- DATA TO EXAMINE:
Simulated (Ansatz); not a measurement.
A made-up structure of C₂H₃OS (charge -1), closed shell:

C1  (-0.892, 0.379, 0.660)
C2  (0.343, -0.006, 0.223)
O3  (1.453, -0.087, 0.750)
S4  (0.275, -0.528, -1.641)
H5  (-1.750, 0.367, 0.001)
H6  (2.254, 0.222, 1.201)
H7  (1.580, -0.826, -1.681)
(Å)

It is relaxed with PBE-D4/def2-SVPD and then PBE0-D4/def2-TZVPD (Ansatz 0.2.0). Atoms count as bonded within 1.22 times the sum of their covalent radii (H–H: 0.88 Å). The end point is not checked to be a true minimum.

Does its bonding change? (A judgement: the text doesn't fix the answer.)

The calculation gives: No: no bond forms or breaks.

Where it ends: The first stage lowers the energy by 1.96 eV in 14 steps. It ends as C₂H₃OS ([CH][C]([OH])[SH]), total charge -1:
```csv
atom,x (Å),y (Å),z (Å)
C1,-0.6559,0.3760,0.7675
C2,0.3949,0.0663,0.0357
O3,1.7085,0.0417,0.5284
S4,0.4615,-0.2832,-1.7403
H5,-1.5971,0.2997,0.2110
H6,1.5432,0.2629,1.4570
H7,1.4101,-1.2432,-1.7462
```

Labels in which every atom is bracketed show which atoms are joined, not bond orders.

- BRIEF: Your job is to give the data above again exactly, in full.

- WORKED SOLUTION:
Simulated (Ansatz); not a measurement.
A made-up structure of C₂H₃OS (charge -1), closed shell:

C1  (-0.892, 0.379, 0.660)
C2  (0.343, -0.006, 0.223)
O3  (1.453, -0.087, 0.750)
S4  (0.275, -0.528, -1.641)
H5  (-1.750, 0.367, 0.001)
H6  (2.254, 0.222, 1.201)
H7  (1.580, -0.826, -1.681)
(Å)

It is relaxed with PBE-D4/def2-SVPD and then PBE0-D4/def2-TZVPD (Ansatz 0.2.0). Atoms count as bonded within 1.22 times the sum of their covalent radii (H–H: 0.88 Å). The end point is not checked to be a true minimum.

Does its bonding change? (A judgement: the text doesn't fix the answer.)

The calculation gives: No: no bond forms or breaks.

Where it ends: The first stage lowers the energy by 1.96 eV in 14 steps. It ends as C₂H₃OS ([CH][C]([OH])[SH]), total charge -1:
```csv
atom,x (Å),y (Å),z (Å)
C1,-0.6559,0.3760,0.7675
C2,0.3949,0.0663,0.0357
O3,1.7085,0.0417,0.5284
S4,0.4615,-0.2832,-1.7403
H5,-1.5971,0.2997,0.2110
H6,1.5432,0.2629,1.4570
H7,1.4101,-1.2432,-1.7462
```

Labels in which every atom is bracketed show which atoms are joined, not bond orders.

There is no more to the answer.